• [Given records]
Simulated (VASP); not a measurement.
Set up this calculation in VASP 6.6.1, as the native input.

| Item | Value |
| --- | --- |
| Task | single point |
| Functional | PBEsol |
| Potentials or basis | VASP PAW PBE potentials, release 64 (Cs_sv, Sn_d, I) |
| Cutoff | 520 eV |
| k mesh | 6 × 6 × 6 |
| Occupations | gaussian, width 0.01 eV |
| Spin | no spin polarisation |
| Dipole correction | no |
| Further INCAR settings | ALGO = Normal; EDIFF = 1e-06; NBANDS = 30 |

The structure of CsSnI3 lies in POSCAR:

• [Required action] Your job is to restate all of the data word for word.

• [Answer section]
Simulated (VASP); not a measurement.
Set up this calculation in VASP 6.6.1, as the native input.

| Item | Value |
| --- | --- |
| Task | single point |
| Functional | PBEsol |
| Potentials or basis | VASP PAW PBE potentials, release 64 (Cs_sv, Sn_d, I) |
| Cutoff | 520 eV |
| k mesh | 6 × 6 × 6 |
| Occupations | gaussian, width 0.01 eV |
| Spin | no spin polarisation |
| Dipole correction | no |
| Further INCAR settings | ALGO = Normal; EDIFF = 1e-06; NBANDS = 30 |

The structure of CsSnI3 lies in POSCAR:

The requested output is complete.